### Supplied material
==*==
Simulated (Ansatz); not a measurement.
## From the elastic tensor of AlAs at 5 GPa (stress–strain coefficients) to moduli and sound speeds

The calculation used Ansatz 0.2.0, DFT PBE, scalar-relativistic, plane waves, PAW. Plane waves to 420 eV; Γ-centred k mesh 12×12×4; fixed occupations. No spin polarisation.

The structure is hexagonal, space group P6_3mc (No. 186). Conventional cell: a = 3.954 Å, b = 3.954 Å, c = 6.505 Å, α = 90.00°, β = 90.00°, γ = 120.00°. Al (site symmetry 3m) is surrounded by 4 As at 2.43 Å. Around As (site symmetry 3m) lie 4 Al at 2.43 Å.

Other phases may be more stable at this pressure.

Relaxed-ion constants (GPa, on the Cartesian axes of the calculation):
==*==

### Work task
Extract the complete listing verbatim.

### Written answer
Simulated (Ansatz); not a measurement.
## From the elastic tensor of AlAs at 5 GPa (stress–strain coefficients) to moduli and sound speeds

The calculation used Ansatz 0.2.0, DFT PBE, scalar-relativistic, plane waves, PAW. Plane waves to 420 eV; Γ-centred k mesh 12×12×4; fixed occupations. No spin polarisation.

The structure is hexagonal, space group P6_3mc (No. 186). Conventional cell: a = 3.954 Å, b = 3.954 Å, c = 6.505 Å, α = 90.00°, β = 90.00°, γ = 120.00°. Al (site symmetry 3m) is surrounded by 4 As at 2.43 Å. Around As (site symmetry 3m) lie 4 Al at 2.43 Å.

Other phases may be more stable at this pressure.

Relaxed-ion constants (GPa, on the Cartesian axes of the calculation):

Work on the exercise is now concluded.